** Supplied data follows **

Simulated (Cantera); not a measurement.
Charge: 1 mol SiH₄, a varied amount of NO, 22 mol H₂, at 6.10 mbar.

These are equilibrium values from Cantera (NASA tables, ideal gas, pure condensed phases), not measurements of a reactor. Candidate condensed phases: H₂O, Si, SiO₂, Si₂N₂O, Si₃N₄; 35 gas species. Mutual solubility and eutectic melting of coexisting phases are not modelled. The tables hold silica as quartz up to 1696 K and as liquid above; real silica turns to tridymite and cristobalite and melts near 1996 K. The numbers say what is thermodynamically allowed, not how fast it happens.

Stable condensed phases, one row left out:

** End of Supplied data **

*Exercise:* What you give back must match the records word for word.

*Exercise result:*
Simulated (Cantera); not a measurement.
Charge: 1 mol SiH₄, a varied amount of NO, 22 mol H₂, at 6.10 mbar.

These are equilibrium values from Cantera (NASA tables, ideal gas, pure condensed phases), not measurements of a reactor. Candidate condensed phases: H₂O, Si, SiO₂, Si₂N₂O, Si₃N₄; 35 gas species. Mutual solubility and eutectic melting of coexisting phases are not modelled. The tables hold silica as quartz up to 1696 K and as liquid above; real silica turns to tridymite and cristobalite and melts near 1996 K. The numbers say what is thermodynamically allowed, not how fast it happens.

Stable condensed phases, one row left out:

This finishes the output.